▬▬▬

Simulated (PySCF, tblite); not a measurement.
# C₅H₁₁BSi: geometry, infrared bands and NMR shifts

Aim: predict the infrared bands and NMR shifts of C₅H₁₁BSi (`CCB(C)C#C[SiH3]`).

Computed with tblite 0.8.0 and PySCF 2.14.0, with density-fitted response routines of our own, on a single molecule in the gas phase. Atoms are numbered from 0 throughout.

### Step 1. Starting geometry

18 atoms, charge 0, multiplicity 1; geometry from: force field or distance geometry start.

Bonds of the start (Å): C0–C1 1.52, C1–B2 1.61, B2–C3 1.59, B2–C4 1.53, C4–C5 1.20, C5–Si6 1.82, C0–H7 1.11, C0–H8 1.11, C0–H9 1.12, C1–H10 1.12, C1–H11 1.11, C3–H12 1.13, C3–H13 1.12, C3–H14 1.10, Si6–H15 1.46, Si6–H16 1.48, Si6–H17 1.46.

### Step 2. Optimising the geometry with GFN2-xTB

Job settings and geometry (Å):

▬▬▬

Requirement
Each line of the data above should appear again in your answer, exactly as given.

Reply
Simulated (PySCF, tblite); not a measurement.
# C₅H₁₁BSi: geometry, infrared bands and NMR shifts

Aim: predict the infrared bands and NMR shifts of C₅H₁₁BSi (`CCB(C)C#C[SiH3]`).

Computed with tblite 0.8.0 and PySCF 2.14.0, with density-fitted response routines of our own, on a single molecule in the gas phase. Atoms are numbered from 0 throughout.

### Step 1. Starting geometry

18 atoms, charge 0, multiplicity 1; geometry from: force field or distance geometry start.

Bonds of the start (Å): C0–C1 1.52, C1–B2 1.61, B2–C3 1.59, B2–C4 1.53, C4–C5 1.20, C5–Si6 1.82, C0–H7 1.11, C0–H8 1.11, C0–H9 1.12, C1–H10 1.12, C1–H11 1.11, C3–H12 1.13, C3–H13 1.12, C3–H14 1.10, Si6–H15 1.46, Si6–H16 1.48, Si6–H17 1.46.

### Step 2. Optimising the geometry with GFN2-xTB

Job settings and geometry (Å):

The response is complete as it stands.